WORK INSTRUCTION:
Among the records that follow, set down only the lines from the one containing "Calculated: specular X-ray" to the one containing "(θ (°), log₁₀", both included, exactly.

EXERCISE DATA:
=== Begin Enclosure ===
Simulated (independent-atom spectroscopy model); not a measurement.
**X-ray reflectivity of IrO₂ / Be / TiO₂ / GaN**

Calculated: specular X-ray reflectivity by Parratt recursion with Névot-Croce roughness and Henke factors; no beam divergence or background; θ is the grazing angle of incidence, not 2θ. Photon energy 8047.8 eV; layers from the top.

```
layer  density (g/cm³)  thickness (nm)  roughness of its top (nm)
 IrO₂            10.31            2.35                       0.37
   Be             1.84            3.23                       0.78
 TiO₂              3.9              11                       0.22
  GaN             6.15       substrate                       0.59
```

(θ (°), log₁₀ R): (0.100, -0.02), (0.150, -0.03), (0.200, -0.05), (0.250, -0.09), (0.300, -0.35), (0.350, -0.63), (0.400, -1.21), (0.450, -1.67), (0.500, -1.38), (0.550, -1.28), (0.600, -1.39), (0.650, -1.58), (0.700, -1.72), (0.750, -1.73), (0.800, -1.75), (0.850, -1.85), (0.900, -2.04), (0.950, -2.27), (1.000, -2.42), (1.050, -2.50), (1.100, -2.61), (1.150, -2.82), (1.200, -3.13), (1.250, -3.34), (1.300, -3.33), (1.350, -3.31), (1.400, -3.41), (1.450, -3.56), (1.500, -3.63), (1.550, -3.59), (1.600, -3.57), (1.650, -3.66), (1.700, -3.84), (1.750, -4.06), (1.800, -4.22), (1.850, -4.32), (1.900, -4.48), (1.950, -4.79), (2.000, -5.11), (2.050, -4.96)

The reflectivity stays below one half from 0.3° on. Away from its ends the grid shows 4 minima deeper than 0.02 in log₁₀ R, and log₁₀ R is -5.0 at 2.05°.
=== End Enclosure ===

WORKED SOLUTION:
Calculated: specular X-ray reflectivity by Parratt recursion with Névot-Croce roughness and Henke factors; no beam divergence or background; θ is the grazing angle of incidence, not 2θ. Photon energy 8047.8 eV; layers from the top.

```
layer  density (g/cm³)  thickness (nm)  roughness of its top (nm)
 IrO₂            10.31            2.35                       0.37
   Be             1.84            3.23                       0.78
 TiO₂              3.9              11                       0.22
  GaN             6.15       substrate                       0.59
```

(θ (°), log₁₀ R): (0.100, -0.02), (0.150, -0.03), (0.200, -0.05), (0.250, -0.09), (0.300, -0.35), (0.350, -0.63), (0.400, -1.21), (0.450, -1.67), (0.500, -1.38), (0.550, -1.28), (0.600, -1.39), (0.650, -1.58), (0.700, -1.72), (0.750, -1.73), (0.800, -1.75), (0.850, -1.85), (0.900, -2.04), (0.950, -2.27), (1.000, -2.42), (1.050, -2.50), (1.100, -2.61), (1.150, -2.82), (1.200, -3.13), (1.250, -3.34), (1.300, -3.33), (1.350, -3.31), (1.400, -3.41), (1.450, -3.56), (1.500, -3.63), (1.550, -3.59), (1.600, -3.57), (1.650, -3.66), (1.700, -3.84), (1.750, -4.06), (1.800, -4.22), (1.850, -4.32), (1.900, -4.48), (1.950, -4.79), (2.000, -5.11), (2.050, -4.96)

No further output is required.